▸ REQUIREMENT
In the listing below, the answer starts at the line that has "64 (Cs_sv, N)" and stops after the line that has "Task: How do"; please repeat that part exactly and nothing more.

========================================

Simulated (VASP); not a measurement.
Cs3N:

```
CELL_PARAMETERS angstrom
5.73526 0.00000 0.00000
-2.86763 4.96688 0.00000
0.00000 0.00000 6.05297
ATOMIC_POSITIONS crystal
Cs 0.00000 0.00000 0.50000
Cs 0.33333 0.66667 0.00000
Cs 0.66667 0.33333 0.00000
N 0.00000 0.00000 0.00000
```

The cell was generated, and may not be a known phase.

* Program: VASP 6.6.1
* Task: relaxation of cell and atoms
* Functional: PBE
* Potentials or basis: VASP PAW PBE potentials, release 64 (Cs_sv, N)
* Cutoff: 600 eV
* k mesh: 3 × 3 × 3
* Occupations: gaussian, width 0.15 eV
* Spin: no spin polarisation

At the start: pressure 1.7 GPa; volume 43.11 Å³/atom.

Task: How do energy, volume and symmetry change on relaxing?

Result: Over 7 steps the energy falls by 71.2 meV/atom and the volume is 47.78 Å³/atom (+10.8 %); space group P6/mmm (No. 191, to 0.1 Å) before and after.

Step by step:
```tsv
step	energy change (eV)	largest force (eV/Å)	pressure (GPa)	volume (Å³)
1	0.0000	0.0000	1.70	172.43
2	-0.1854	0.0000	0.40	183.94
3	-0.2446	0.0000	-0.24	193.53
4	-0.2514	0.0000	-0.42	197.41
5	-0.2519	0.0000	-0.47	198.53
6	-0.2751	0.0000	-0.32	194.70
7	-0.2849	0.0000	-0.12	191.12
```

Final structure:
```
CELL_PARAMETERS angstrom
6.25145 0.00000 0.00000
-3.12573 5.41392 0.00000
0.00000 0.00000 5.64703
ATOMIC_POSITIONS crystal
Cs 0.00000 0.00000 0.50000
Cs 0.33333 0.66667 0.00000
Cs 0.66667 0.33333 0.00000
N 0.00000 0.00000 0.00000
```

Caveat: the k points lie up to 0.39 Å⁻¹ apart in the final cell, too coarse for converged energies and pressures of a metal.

========================================

▸ TASK ANSWER
* Potentials or basis: VASP PAW PBE potentials, release 64 (Cs_sv, N)
* Cutoff: 600 eV
* k mesh: 3 × 3 × 3
* Occupations: gaussian, width 0.15 eV
* Spin: no spin polarisation

At the start: pressure 1.7 GPa; volume 43.11 Å³/atom.

Task: How do energy, volume and symmetry change on relaxing?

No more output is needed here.